> Requirement:
Exactly reproduce each line of the listing that follows.

━━━ Dataset content

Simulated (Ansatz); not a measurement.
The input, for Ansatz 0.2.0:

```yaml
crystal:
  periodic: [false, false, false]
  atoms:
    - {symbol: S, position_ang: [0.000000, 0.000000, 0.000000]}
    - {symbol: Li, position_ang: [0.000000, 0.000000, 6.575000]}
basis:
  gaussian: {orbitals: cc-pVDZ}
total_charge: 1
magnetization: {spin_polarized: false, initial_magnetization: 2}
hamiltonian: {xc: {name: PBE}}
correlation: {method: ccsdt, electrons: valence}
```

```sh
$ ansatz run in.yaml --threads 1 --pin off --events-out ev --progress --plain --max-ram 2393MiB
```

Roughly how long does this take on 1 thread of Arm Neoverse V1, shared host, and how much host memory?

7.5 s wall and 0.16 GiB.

━━━━━━

> Worked solution:
Simulated (Ansatz); not a measurement.
The input, for Ansatz 0.2.0:

```yaml
crystal:
  periodic: [false, false, false]
  atoms:
    - {symbol: S, position_ang: [0.000000, 0.000000, 0.000000]}
    - {symbol: Li, position_ang: [0.000000, 0.000000, 6.575000]}
basis:
  gaussian: {orbitals: cc-pVDZ}
total_charge: 1
magnetization: {spin_polarized: false, initial_magnetization: 2}
hamiltonian: {xc: {name: PBE}}
correlation: {method: ccsdt, electrons: valence}
```

```sh
$ ansatz run in.yaml --threads 1 --pin off --events-out ev --progress --plain --max-ram 2393MiB
```

Roughly how long does this take on 1 thread of Arm Neoverse V1, shared host, and how much host memory?

7.5 s wall and 0.16 GiB.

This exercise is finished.